————

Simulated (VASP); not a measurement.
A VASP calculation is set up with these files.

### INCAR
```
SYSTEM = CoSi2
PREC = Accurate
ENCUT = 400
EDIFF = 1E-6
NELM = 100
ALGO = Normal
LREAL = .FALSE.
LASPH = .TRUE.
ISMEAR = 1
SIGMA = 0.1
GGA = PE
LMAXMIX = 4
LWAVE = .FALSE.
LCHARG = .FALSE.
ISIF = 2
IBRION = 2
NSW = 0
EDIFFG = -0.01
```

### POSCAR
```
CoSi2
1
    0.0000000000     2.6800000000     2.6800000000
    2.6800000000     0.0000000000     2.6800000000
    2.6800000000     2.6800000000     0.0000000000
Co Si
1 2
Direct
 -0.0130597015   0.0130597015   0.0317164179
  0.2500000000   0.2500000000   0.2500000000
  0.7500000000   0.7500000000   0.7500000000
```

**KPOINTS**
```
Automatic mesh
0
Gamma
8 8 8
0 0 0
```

————

_Exercise_
All entries are to be retyped with no difference from the original.

_Response_
Simulated (VASP); not a measurement.
A VASP calculation is set up with these files.

### INCAR
```
SYSTEM = CoSi2
PREC = Accurate
ENCUT = 400
EDIFF = 1E-6
NELM = 100
ALGO = Normal
LREAL = .FALSE.
LASPH = .TRUE.
ISMEAR = 1
SIGMA = 0.1
GGA = PE
LMAXMIX = 4
LWAVE = .FALSE.
LCHARG = .FALSE.
ISIF = 2
IBRION = 2
NSW = 0
EDIFFG = -0.01
```

### POSCAR
```
CoSi2
1
    0.0000000000     2.6800000000     2.6800000000
    2.6800000000     0.0000000000     2.6800000000
    2.6800000000     2.6800000000     0.0000000000
Co Si
1 2
Direct
 -0.0130597015   0.0130597015   0.0317164179
  0.2500000000   0.2500000000   0.2500000000
  0.7500000000   0.7500000000   0.7500000000
```

**KPOINTS**
```
Automatic mesh
0
Gamma
8 8 8
0 0 0
```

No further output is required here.